◆ Activity:
The response must restate the data exactly, with nothing left out.

◆ The data:
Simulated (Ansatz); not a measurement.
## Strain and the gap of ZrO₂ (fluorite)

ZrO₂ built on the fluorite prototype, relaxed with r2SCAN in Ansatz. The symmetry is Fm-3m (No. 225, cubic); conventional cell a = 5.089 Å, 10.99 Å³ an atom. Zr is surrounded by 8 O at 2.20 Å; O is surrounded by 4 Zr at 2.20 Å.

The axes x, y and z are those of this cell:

◆ Written answer:
Simulated (Ansatz); not a measurement.
## Strain and the gap of ZrO₂ (fluorite)

ZrO₂ built on the fluorite prototype, relaxed with r2SCAN in Ansatz. The symmetry is Fm-3m (No. 225, cubic); conventional cell a = 5.089 Å, 10.99 Å³ an atom. Zr is surrounded by 8 O at 2.20 Å; O is surrounded by 4 Zr at 2.20 Å.

The axes x, y and z are those of this cell:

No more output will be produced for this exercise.